§ Assignment
Return the full listing below, unchanged.

┌─ Entries shown

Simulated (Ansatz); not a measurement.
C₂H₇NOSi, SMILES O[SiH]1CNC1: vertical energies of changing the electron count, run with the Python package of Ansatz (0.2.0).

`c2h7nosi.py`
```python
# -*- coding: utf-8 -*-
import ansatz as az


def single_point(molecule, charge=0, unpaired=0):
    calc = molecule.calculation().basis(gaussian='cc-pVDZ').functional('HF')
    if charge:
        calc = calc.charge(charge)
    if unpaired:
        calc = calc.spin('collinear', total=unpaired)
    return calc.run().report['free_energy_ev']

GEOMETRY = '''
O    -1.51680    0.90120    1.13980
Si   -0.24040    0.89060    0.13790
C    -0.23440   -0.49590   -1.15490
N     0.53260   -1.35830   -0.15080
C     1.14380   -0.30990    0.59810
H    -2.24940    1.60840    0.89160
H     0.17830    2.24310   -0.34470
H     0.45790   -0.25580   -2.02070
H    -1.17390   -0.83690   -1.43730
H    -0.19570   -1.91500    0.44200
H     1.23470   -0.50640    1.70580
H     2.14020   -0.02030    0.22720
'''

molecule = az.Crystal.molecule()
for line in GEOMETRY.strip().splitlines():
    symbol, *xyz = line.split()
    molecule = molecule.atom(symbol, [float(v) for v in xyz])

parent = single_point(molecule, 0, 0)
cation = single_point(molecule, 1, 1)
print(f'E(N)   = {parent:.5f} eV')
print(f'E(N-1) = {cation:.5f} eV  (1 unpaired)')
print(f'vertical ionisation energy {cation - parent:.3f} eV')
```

└─

§ Problem solution
Simulated (Ansatz); not a measurement.
C₂H₇NOSi, SMILES O[SiH]1CNC1: vertical energies of changing the electron count, run with the Python package of Ansatz (0.2.0).

`c2h7nosi.py`
```python
# -*- coding: utf-8 -*-
import ansatz as az


def single_point(molecule, charge=0, unpaired=0):
    calc = molecule.calculation().basis(gaussian='cc-pVDZ').functional('HF')
    if charge:
        calc = calc.charge(charge)
    if unpaired:
        calc = calc.spin('collinear', total=unpaired)
    return calc.run().report['free_energy_ev']

GEOMETRY = '''
O    -1.51680    0.90120    1.13980
Si   -0.24040    0.89060    0.13790
C    -0.23440   -0.49590   -1.15490
N     0.53260   -1.35830   -0.15080
C     1.14380   -0.30990    0.59810
H    -2.24940    1.60840    0.89160
H     0.17830    2.24310   -0.34470
H     0.45790   -0.25580   -2.02070
H    -1.17390   -0.83690   -1.43730
H    -0.19570   -1.91500    0.44200
H     1.23470   -0.50640    1.70580
H     2.14020   -0.02030    0.22720
'''

molecule = az.Crystal.molecule()
for line in GEOMETRY.strip().splitlines():
    symbol, *xyz = line.split()
    molecule = molecule.atom(symbol, [float(v) for v in xyz])

parent = single_point(molecule, 0, 0)
cation = single_point(molecule, 1, 1)
print(f'E(N)   = {parent:.5f} eV')
print(f'E(N-1) = {cation:.5f} eV  (1 unpaired)')
print(f'vertical ionisation energy {cation - parent:.3f} eV')
```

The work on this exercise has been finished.